• [EXTRACTED DATA]:
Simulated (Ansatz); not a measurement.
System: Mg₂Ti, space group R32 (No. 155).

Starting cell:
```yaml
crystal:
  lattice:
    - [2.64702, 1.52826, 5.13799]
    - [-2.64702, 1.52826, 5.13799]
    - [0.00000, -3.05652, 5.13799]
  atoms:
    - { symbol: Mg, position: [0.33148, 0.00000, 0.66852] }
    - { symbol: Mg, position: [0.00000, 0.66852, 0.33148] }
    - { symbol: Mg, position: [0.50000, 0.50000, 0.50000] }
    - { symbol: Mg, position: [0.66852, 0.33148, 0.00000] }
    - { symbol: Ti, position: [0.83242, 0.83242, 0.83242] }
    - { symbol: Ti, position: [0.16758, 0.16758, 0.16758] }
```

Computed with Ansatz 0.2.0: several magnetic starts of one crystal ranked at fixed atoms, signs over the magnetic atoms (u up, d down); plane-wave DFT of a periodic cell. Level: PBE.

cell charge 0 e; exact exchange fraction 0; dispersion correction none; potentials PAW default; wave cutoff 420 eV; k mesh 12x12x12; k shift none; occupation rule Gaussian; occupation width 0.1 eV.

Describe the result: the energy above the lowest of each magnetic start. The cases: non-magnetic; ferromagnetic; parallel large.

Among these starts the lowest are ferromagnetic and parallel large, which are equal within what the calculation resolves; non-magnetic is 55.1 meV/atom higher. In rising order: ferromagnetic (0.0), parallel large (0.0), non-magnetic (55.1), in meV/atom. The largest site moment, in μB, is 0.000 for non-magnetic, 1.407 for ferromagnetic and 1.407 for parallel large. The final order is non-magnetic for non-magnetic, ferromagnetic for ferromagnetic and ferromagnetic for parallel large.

• [ACTION ITEM]: Among the lines above, find the one with "System: Mg₂Ti, space group R32 (No. 155)." and the one with "Describe the result: the". Quote both and everything between them, exactly.

• [EXERCISE RESULT]:
System: Mg₂Ti, space group R32 (No. 155).

Starting cell:
```yaml
crystal:
  lattice:
    - [2.64702, 1.52826, 5.13799]
    - [-2.64702, 1.52826, 5.13799]
    - [0.00000, -3.05652, 5.13799]
  atoms:
    - { symbol: Mg, position: [0.33148, 0.00000, 0.66852] }
    - { symbol: Mg, position: [0.00000, 0.66852, 0.33148] }
    - { symbol: Mg, position: [0.50000, 0.50000, 0.50000] }
    - { symbol: Mg, position: [0.66852, 0.33148, 0.00000] }
    - { symbol: Ti, position: [0.83242, 0.83242, 0.83242] }
    - { symbol: Ti, position: [0.16758, 0.16758, 0.16758] }
```

Computed with Ansatz 0.2.0: several magnetic starts of one crystal ranked at fixed atoms, signs over the magnetic atoms (u up, d down); plane-wave DFT of a periodic cell. Level: PBE.

cell charge 0 e; exact exchange fraction 0; dispersion correction none; potentials PAW default; wave cutoff 420 eV; k mesh 12x12x12; k shift none; occupation rule Gaussian; occupation width 0.1 eV.

Describe the result: the energy above the lowest of each magnetic start. The cases: non-magnetic; ferromagnetic; parallel large.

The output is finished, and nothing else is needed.